——
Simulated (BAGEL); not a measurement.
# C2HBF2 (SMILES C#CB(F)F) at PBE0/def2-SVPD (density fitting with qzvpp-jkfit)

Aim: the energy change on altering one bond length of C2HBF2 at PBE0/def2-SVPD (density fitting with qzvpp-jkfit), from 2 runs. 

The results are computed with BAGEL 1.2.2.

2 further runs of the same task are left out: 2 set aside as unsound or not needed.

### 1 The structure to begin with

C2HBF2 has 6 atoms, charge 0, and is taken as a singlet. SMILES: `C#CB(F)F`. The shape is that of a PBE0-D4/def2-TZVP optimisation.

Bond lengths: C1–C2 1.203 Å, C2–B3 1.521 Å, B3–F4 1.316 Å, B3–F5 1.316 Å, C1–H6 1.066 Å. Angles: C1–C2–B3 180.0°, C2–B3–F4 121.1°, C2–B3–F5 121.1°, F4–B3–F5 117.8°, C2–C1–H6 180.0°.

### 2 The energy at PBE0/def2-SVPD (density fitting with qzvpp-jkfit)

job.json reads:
——

• **WORK ORDER**:
Please return the records above exactly as they are written.

• **RESPONSE**:
Simulated (BAGEL); not a measurement.
# C2HBF2 (SMILES C#CB(F)F) at PBE0/def2-SVPD (density fitting with qzvpp-jkfit)

Aim: the energy change on altering one bond length of C2HBF2 at PBE0/def2-SVPD (density fitting with qzvpp-jkfit), from 2 runs. 

The results are computed with BAGEL 1.2.2.

2 further runs of the same task are left out: 2 set aside as unsound or not needed.

### 1 The structure to begin with

C2HBF2 has 6 atoms, charge 0, and is taken as a singlet. SMILES: `C#CB(F)F`. The shape is that of a PBE0-D4/def2-TZVP optimisation.

Bond lengths: C1–C2 1.203 Å, C2–B3 1.521 Å, B3–F4 1.316 Å, B3–F5 1.316 Å, C1–H6 1.066 Å. Angles: C1–C2–B3 180.0°, C2–B3–F4 121.1°, C2–B3–F5 121.1°, F4–B3–F5 117.8°, C2–C1–H6 180.0°.

### 2 The energy at PBE0/def2-SVPD (density fitting with qzvpp-jkfit)

job.json reads:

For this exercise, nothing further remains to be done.